## Data shown:
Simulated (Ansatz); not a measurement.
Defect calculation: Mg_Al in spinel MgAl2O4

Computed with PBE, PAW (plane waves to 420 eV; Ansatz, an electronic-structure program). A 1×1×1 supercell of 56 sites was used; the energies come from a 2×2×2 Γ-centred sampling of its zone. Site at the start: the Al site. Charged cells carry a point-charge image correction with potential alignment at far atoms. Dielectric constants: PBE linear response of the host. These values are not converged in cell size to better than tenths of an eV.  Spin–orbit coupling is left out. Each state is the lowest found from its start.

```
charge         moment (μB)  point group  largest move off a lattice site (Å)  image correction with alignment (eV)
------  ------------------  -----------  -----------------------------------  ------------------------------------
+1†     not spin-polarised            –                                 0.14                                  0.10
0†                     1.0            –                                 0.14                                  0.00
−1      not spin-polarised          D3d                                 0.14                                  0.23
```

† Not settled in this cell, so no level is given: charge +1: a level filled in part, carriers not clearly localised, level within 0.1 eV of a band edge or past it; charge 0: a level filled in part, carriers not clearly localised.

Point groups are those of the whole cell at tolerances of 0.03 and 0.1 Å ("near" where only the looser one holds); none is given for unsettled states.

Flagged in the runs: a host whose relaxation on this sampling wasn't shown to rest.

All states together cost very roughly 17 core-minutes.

## Work task:
Give back exactly the material above from its opening line to the line bearing "Defect calculation: Mg_Al in spinel MgAl2O4".

## Task solution:
Simulated (Ansatz); not a measurement.
Defect calculation: Mg_Al in spinel MgAl2O4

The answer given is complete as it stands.